**Work task**
Each record has to be repeated exactly as given.

**Extracted entries**
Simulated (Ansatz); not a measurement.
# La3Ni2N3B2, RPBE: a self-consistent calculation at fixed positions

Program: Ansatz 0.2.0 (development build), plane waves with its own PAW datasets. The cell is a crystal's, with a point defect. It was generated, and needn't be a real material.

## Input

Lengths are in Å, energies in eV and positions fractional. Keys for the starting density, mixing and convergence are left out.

**Response area**
Simulated (Ansatz); not a measurement.
# La3Ni2N3B2, RPBE: a self-consistent calculation at fixed positions

Program: Ansatz 0.2.0 (development build), plane waves with its own PAW datasets. The cell is a crystal's, with a point defect. It was generated, and needn't be a real material.

## Input

Lengths are in Å, energies in eV and positions fractional. Keys for the starting density, mixing and convergence are left out.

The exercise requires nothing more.